Exercise: Look for the line that has "cell | 14 | 14 |" in the material below; please repeat it and every line after it, exactly, up to and including the line that has "2.647 | -0.0014 |", and nothing else.

Data for analysis:
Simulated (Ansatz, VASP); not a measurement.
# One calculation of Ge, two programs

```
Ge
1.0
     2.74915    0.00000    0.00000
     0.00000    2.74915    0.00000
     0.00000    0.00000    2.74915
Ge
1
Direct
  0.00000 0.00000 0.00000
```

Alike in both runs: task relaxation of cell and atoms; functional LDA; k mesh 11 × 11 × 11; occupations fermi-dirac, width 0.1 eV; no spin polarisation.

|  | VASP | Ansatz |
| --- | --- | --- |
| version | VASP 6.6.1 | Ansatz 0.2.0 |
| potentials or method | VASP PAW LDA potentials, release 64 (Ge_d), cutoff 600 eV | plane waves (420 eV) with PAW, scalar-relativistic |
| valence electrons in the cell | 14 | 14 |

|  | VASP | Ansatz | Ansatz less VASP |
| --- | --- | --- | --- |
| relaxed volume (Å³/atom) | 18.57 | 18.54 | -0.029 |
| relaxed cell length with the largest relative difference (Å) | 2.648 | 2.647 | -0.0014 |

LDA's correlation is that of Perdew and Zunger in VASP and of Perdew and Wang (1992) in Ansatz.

Answer space:
| valence electrons in the cell | 14 | 14 |

|  | VASP | Ansatz | Ansatz less VASP |
| --- | --- | --- | --- |
| relaxed volume (Å³/atom) | 18.57 | 18.54 | -0.029 |
| relaxed cell length with the largest relative difference (Å) | 2.648 | 2.647 | -0.0014 |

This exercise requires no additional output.